### TASK ITEM
Return all records exactly. Nothing may be added.

### ENTRIES PROVIDED
=== Begin Enclosure ===
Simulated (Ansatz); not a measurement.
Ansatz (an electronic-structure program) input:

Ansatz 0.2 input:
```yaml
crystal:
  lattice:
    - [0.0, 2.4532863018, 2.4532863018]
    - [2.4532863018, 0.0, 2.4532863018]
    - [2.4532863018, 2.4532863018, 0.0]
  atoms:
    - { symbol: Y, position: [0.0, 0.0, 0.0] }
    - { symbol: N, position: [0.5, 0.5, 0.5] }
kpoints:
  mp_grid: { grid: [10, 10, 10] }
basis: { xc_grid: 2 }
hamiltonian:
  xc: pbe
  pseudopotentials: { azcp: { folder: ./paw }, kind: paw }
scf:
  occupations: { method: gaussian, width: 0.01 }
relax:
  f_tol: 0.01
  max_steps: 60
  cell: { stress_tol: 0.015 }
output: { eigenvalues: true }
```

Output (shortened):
=== End Enclosure ===

### YOUR SOLUTION
Simulated (Ansatz); not a measurement.
Ansatz (an electronic-structure program) input:

Ansatz 0.2 input:
```yaml
crystal:
  lattice:
    - [0.0, 2.4532863018, 2.4532863018]
    - [2.4532863018, 0.0, 2.4532863018]
    - [2.4532863018, 2.4532863018, 0.0]
  atoms:
    - { symbol: Y, position: [0.0, 0.0, 0.0] }
    - { symbol: N, position: [0.5, 0.5, 0.5] }
kpoints:
  mp_grid: { grid: [10, 10, 10] }
basis: { xc_grid: 2 }
hamiltonian:
  xc: pbe
  pseudopotentials: { azcp: { folder: ./paw }, kind: paw }
scf:
  occupations: { method: gaussian, width: 0.01 }
relax:
  f_tol: 0.01
  max_steps: 60
  cell: { stress_tol: 0.015 }
output: { eigenvalues: true }
```

Output (shortened):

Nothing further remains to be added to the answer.